● **Work item**
Restrict the output to the lines below starting at the one that contains "# LiF: band" and ending at the one that contains "It took 5.8", and restate them word for word, both ends included.

● **Listed records**
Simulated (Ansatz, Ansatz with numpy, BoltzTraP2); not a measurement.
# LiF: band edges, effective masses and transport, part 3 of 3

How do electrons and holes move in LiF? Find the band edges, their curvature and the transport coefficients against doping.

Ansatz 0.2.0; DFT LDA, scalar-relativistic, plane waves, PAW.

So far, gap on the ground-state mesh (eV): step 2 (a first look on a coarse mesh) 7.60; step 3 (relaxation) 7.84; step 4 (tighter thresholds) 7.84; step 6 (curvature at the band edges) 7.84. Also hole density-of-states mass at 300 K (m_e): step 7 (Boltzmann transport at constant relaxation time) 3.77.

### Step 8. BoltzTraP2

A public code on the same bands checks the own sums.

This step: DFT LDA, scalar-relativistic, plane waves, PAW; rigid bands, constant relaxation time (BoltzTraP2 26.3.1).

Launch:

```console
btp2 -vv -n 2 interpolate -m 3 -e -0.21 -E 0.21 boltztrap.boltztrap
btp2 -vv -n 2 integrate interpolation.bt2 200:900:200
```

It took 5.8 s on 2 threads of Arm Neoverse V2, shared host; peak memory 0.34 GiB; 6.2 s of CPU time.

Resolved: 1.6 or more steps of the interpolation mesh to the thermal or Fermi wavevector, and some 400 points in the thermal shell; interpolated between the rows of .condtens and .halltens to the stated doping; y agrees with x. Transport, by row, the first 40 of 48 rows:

● **Worked solution**
# LiF: band edges, effective masses and transport, part 3 of 3

How do electrons and holes move in LiF? Find the band edges, their curvature and the transport coefficients against doping.

Ansatz 0.2.0; DFT LDA, scalar-relativistic, plane waves, PAW.

So far, gap on the ground-state mesh (eV): step 2 (a first look on a coarse mesh) 7.60; step 3 (relaxation) 7.84; step 4 (tighter thresholds) 7.84; step 6 (curvature at the band edges) 7.84. Also hole density-of-states mass at 300 K (m_e): step 7 (Boltzmann transport at constant relaxation time) 3.77.

### Step 8. BoltzTraP2

A public code on the same bands checks the own sums.

This step: DFT LDA, scalar-relativistic, plane waves, PAW; rigid bands, constant relaxation time (BoltzTraP2 26.3.1).

Launch:

```console
btp2 -vv -n 2 interpolate -m 3 -e -0.21 -E 0.21 boltztrap.boltztrap
btp2 -vv -n 2 integrate interpolation.bt2 200:900:200
```

It took 5.8 s on 2 threads of Arm Neoverse V2, shared host; peak memory 0.34 GiB; 6.2 s of CPU time.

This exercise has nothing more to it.